* PROVIDED RECORDS:
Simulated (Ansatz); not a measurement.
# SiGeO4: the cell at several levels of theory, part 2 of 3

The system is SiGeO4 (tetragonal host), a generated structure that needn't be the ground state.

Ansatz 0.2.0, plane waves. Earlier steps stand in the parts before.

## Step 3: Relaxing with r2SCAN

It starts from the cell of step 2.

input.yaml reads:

* ASSIGNED TASK: Leaving each word as it is, reproduce all the material.

* WORKED SOLUTION:
Simulated (Ansatz); not a measurement.
# SiGeO4: the cell at several levels of theory, part 2 of 3

The system is SiGeO4 (tetragonal host), a generated structure that needn't be the ground state.

Ansatz 0.2.0, plane waves. Earlier steps stand in the parts before.

## Step 3: Relaxing with r2SCAN

It starts from the cell of step 2.

input.yaml reads:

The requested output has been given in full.